§ **Required action**: Write down every entry once more, exactly as it reads.

○ ○ ○

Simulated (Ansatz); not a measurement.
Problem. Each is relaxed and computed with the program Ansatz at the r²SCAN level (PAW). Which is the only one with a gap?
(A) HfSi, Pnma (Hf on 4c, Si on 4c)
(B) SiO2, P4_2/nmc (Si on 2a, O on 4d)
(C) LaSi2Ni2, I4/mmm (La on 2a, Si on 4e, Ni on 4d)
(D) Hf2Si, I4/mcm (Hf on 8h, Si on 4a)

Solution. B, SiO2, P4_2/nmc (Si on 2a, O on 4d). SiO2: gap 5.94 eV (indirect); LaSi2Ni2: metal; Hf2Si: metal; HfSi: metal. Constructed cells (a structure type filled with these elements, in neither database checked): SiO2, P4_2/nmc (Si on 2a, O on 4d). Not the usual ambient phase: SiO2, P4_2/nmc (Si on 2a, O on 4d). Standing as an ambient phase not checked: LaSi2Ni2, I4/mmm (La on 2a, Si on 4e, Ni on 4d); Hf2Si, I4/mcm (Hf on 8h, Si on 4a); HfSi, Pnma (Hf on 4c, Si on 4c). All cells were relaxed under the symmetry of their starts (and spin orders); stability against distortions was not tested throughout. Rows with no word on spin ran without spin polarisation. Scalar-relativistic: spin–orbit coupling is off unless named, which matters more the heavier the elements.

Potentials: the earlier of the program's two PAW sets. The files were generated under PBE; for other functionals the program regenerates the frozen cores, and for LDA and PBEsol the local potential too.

○ ○ ○

§ **Task response**:
Simulated (Ansatz); not a measurement.
Problem. Each is relaxed and computed with the program Ansatz at the r²SCAN level (PAW). Which is the only one with a gap?
(A) HfSi, Pnma (Hf on 4c, Si on 4c)
(B) SiO2, P4_2/nmc (Si on 2a, O on 4d)
(C) LaSi2Ni2, I4/mmm (La on 2a, Si on 4e, Ni on 4d)
(D) Hf2Si, I4/mcm (Hf on 8h, Si on 4a)

Solution. B, SiO2, P4_2/nmc (Si on 2a, O on 4d). SiO2: gap 5.94 eV (indirect); LaSi2Ni2: metal; Hf2Si: metal; HfSi: metal. Constructed cells (a structure type filled with these elements, in neither database checked): SiO2, P4_2/nmc (Si on 2a, O on 4d). Not the usual ambient phase: SiO2, P4_2/nmc (Si on 2a, O on 4d). Standing as an ambient phase not checked: LaSi2Ni2, I4/mmm (La on 2a, Si on 4e, Ni on 4d); Hf2Si, I4/mcm (Hf on 8h, Si on 4a); HfSi, Pnma (Hf on 4c, Si on 4c). All cells were relaxed under the symmetry of their starts (and spin orders); stability against distortions was not tested throughout. Rows with no word on spin ran without spin polarisation. Scalar-relativistic: spin–orbit coupling is off unless named, which matters more the heavier the elements.

Potentials: the earlier of the program's two PAW sets. The files were generated under PBE; for other functionals the program regenerates the frozen cores, and for LDA and PBEsol the local potential too.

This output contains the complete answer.